▸ Action item:
The records follow. Print, word for word, the first line through the "Method: BHandHLYP, spin-free" line.

▸ Data section:
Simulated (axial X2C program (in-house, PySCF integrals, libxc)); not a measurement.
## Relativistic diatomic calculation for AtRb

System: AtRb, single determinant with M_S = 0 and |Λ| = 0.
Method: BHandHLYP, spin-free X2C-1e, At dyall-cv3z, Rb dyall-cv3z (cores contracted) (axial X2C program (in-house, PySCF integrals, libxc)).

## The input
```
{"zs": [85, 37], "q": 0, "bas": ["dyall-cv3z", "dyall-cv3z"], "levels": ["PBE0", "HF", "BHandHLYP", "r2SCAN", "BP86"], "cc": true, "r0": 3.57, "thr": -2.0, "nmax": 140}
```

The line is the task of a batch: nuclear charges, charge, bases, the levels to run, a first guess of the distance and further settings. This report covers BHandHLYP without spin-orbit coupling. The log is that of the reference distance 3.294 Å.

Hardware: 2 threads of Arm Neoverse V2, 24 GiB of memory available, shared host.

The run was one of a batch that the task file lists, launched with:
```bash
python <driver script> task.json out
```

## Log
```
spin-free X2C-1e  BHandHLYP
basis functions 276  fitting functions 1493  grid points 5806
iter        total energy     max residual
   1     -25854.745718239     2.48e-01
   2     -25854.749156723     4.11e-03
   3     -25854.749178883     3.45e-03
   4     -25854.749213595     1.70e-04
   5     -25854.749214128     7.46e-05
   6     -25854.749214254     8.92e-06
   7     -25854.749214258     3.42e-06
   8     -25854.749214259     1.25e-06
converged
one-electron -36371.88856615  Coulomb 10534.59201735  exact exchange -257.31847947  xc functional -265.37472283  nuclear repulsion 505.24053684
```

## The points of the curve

▸ Exercise answer:
Simulated (axial X2C program (in-house, PySCF integrals, libxc)); not a measurement.
## Relativistic diatomic calculation for AtRb

System: AtRb, single determinant with M_S = 0 and |Λ| = 0.
Method: BHandHLYP, spin-free X2C-1e, At dyall-cv3z, Rb dyall-cv3z (cores contracted) (axial X2C program (in-house, PySCF integrals, libxc)).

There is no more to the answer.